Source material:
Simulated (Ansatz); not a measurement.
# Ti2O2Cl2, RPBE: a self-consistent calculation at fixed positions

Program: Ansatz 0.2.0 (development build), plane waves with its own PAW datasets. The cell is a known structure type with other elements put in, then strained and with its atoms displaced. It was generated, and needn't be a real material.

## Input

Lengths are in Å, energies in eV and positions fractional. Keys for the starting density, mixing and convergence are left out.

Work request:
Would you set down every entry again, exactly?

Your solution:
Simulated (Ansatz); not a measurement.
# Ti2O2Cl2, RPBE: a self-consistent calculation at fixed positions

Program: Ansatz 0.2.0 (development build), plane waves with its own PAW datasets. The cell is a known structure type with other elements put in, then strained and with its atoms displaced. It was generated, and needn't be a real material.

## Input

Lengths are in Å, energies in eV and positions fractional. Keys for the starting density, mixing and convergence are left out.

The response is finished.